### [Required action]
Could you please retype all of the data below exactly?

### [Data records]
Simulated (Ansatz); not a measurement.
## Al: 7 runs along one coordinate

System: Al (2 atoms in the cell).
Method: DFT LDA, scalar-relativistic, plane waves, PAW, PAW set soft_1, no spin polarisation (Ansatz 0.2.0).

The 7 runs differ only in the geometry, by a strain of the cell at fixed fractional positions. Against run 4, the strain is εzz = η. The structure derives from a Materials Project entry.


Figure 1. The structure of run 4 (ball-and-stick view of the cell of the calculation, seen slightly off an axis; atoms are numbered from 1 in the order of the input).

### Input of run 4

### [Written solution]
Simulated (Ansatz); not a measurement.
## Al: 7 runs along one coordinate

System: Al (2 atoms in the cell).
Method: DFT LDA, scalar-relativistic, plane waves, PAW, PAW set soft_1, no spin polarisation (Ansatz 0.2.0).

The 7 runs differ only in the geometry, by a strain of the cell at fixed fractional positions. Against run 4, the strain is εzz = η. The structure derives from a Materials Project entry.


Figure 1. The structure of run 4 (ball-and-stick view of the cell of the calculation, seen slightly off an axis; atoms are numbered from 1 in the order of the input).

### Input of run 4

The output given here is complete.